*WORK TASK*. With the line containing "Cartesian coordinates in" as the start and the line containing "A = 6924, B" as the end, transcribe that span of the entries below exactly, including both.

##### DATASET
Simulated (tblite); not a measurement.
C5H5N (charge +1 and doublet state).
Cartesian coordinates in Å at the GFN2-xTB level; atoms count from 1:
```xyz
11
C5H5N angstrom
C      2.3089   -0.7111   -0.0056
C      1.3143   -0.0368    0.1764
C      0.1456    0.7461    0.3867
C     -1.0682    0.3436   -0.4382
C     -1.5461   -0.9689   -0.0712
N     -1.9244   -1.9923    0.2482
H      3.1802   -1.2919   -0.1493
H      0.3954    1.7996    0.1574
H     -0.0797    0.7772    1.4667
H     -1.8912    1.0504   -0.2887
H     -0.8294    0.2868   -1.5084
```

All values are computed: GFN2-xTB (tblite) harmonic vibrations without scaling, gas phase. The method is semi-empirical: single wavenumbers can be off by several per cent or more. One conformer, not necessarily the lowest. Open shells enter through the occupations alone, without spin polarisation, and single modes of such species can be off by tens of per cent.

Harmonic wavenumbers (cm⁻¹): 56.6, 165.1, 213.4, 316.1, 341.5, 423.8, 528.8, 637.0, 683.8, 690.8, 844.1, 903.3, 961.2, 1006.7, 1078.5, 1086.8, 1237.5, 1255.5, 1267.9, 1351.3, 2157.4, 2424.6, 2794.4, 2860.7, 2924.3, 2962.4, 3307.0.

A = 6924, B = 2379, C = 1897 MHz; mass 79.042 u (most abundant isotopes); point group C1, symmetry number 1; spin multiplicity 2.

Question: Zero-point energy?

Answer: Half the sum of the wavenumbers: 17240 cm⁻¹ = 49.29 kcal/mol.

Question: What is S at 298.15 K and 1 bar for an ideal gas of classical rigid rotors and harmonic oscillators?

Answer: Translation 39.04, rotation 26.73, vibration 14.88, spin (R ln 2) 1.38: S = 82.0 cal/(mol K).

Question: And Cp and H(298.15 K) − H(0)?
##########

*RESPONSE*.
Cartesian coordinates in Å at the GFN2-xTB level; atoms count from 1:
```xyz
11
C5H5N angstrom
C      2.3089   -0.7111   -0.0056
C      1.3143   -0.0368    0.1764
C      0.1456    0.7461    0.3867
C     -1.0682    0.3436   -0.4382
C     -1.5461   -0.9689   -0.0712
N     -1.9244   -1.9923    0.2482
H      3.1802   -1.2919   -0.1493
H      0.3954    1.7996    0.1574
H     -0.0797    0.7772    1.4667
H     -1.8912    1.0504   -0.2887
H     -0.8294    0.2868   -1.5084
```

All values are computed: GFN2-xTB (tblite) harmonic vibrations without scaling, gas phase. The method is semi-empirical: single wavenumbers can be off by several per cent or more. One conformer, not necessarily the lowest. Open shells enter through the occupations alone, without spin polarisation, and single modes of such species can be off by tens of per cent.

Harmonic wavenumbers (cm⁻¹): 56.6, 165.1, 213.4, 316.1, 341.5, 423.8, 528.8, 637.0, 683.8, 690.8, 844.1, 903.3, 961.2, 1006.7, 1078.5, 1086.8, 1237.5, 1255.5, 1267.9, 1351.3, 2157.4, 2424.6, 2794.4, 2860.7, 2924.3, 2962.4, 3307.0.

A = 6924, B = 2379, C = 1897 MHz; mass 79.042 u (most abundant isotopes); point group C1, symmetry number 1; spin multiplicity 2.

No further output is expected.